----------------

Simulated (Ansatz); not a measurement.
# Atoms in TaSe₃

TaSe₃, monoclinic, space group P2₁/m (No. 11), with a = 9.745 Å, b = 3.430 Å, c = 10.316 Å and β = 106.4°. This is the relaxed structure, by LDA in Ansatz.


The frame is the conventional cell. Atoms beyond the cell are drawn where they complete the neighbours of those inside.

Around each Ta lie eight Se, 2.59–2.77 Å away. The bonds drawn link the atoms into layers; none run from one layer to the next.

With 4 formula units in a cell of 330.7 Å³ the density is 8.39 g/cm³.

----------------

▶ _WORK ORDER_
Return exactly the leading lines of the listing, stopping after the line in which "The frame is" occurs.

▶ _PROBLEM SOLUTION_
Simulated (Ansatz); not a measurement.
# Atoms in TaSe₃

TaSe₃, monoclinic, space group P2₁/m (No. 11), with a = 9.745 Å, b = 3.430 Å, c = 10.316 Å and β = 106.4°. This is the relaxed structure, by LDA in Ansatz.


The frame is the conventional cell. Atoms beyond the cell are drawn where they complete the neighbours of those inside.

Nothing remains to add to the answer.